##### Data section #####

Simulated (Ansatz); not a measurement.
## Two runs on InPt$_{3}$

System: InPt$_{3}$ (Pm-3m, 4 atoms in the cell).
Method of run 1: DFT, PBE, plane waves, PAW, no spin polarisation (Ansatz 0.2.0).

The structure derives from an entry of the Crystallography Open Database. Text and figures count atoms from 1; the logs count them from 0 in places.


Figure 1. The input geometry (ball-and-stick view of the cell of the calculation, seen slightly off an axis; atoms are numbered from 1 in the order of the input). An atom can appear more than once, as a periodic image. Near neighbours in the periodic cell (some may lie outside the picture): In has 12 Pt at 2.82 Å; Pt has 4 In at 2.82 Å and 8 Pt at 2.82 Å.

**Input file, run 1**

#####

■ **Work task**
Word for word, set down the complete listing once more.

■ **Written solution**
Simulated (Ansatz); not a measurement.
## Two runs on InPt$_{3}$

System: InPt$_{3}$ (Pm-3m, 4 atoms in the cell).
Method of run 1: DFT, PBE, plane waves, PAW, no spin polarisation (Ansatz 0.2.0).

The structure derives from an entry of the Crystallography Open Database. Text and figures count atoms from 1; the logs count them from 0 in places.


Figure 1. The input geometry (ball-and-stick view of the cell of the calculation, seen slightly off an axis; atoms are numbered from 1 in the order of the input). An atom can appear more than once, as a periodic image. Near neighbours in the periodic cell (some may lie outside the picture): In has 12 Pt at 2.82 Å; Pt has 4 In at 2.82 Å and 8 Pt at 2.82 Å.

**Input file, run 1**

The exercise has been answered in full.